## Task item
Reproduce the first line of the entries that follow and each later line, word for word, ending with the one containing "### 1 The cell of the first run".

## Information supplied
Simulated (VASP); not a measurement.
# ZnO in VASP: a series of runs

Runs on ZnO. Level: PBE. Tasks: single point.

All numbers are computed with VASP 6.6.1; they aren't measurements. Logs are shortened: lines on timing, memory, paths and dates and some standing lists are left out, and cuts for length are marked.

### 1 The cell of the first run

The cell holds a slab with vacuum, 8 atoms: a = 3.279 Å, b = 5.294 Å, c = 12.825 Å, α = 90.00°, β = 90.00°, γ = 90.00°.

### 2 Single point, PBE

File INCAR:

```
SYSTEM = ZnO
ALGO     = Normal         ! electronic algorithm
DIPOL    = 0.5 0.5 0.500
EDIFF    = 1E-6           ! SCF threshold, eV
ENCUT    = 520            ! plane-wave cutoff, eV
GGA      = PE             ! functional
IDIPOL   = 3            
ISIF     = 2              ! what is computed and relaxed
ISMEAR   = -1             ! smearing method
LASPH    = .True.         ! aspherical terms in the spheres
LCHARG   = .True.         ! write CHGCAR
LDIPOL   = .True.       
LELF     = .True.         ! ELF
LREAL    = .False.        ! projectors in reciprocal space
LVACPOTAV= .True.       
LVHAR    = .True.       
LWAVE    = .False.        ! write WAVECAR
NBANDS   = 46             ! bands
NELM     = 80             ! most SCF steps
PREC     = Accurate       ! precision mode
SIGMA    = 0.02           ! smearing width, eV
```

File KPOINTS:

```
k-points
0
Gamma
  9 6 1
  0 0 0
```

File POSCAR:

## Written response
Simulated (VASP); not a measurement.
# ZnO in VASP: a series of runs

Runs on ZnO. Level: PBE. Tasks: single point.

All numbers are computed with VASP 6.6.1; they aren't measurements. Logs are shortened: lines on timing, memory, paths and dates and some standing lists are left out, and cuts for length are marked.

### 1 The cell of the first run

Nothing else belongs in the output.